******************************

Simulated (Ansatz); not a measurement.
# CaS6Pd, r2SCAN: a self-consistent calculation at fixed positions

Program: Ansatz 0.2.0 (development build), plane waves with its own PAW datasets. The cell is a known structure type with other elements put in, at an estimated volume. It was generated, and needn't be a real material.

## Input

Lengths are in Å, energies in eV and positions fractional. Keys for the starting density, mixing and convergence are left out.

******************************

## EXERCISE
Reply with the complete data above, every character as it stands.

## EXERCISE RESPONSE
Simulated (Ansatz); not a measurement.
# CaS6Pd, r2SCAN: a self-consistent calculation at fixed positions

Program: Ansatz 0.2.0 (development build), plane waves with its own PAW datasets. The cell is a known structure type with other elements put in, at an estimated volume. It was generated, and needn't be a real material.

## Input

Lengths are in Å, energies in eV and positions fractional. Keys for the starting density, mixing and convergence are left out.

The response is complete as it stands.